• [ASSIGNMENT]
Given the records below, would you repeat exactly the lines that begin at the one containing "Aim: the dipole" and end at the one containing "A uniform field", inclusive?

GIVEN DATA below:

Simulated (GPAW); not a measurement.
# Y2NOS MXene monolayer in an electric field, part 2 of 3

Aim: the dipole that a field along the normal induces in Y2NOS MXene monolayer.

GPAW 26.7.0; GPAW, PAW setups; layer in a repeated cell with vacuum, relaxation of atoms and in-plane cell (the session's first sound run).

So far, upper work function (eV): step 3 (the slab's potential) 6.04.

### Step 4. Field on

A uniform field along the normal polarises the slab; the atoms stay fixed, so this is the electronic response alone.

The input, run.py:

End of GIVEN DATA.

• [EXPECTED ANSWER]
Aim: the dipole that a field along the normal induces in Y2NOS MXene monolayer.

GPAW 26.7.0; GPAW, PAW setups; layer in a repeated cell with vacuum, relaxation of atoms and in-plane cell (the session's first sound run).

So far, upper work function (eV): step 3 (the slab's potential) 6.04.

### Step 4. Field on

A uniform field along the normal polarises the slab; the atoms stay fixed, so this is the electronic response alone.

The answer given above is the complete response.